| WORK ORDER |
With nothing added or dropped, output every record below exactly.

| RECORDS SHOWN |
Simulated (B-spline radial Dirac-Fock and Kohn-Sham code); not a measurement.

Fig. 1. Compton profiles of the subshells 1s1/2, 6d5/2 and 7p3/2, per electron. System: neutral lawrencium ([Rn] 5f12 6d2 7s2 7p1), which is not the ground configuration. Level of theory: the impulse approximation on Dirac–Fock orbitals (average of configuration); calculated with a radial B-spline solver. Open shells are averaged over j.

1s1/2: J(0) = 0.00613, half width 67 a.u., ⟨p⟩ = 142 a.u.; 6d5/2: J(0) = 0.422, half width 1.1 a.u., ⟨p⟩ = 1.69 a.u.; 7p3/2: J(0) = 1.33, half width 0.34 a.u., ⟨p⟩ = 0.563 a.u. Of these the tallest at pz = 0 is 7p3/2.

| REPLY |
Simulated (B-spline radial Dirac-Fock and Kohn-Sham code); not a measurement.

Fig. 1. Compton profiles of the subshells 1s1/2, 6d5/2 and 7p3/2, per electron. System: neutral lawrencium ([Rn] 5f12 6d2 7s2 7p1), which is not the ground configuration. Level of theory: the impulse approximation on Dirac–Fock orbitals (average of configuration); calculated with a radial B-spline solver. Open shells are averaged over j.

1s1/2: J(0) = 0.00613, half width 67 a.u., ⟨p⟩ = 142 a.u.; 6d5/2: J(0) = 0.422, half width 1.1 a.u., ⟨p⟩ = 1.69 a.u.; 7p3/2: J(0) = 1.33, half width 0.34 a.u., ⟨p⟩ = 0.563 a.u. Of these the tallest at pz = 0 is 7p3/2.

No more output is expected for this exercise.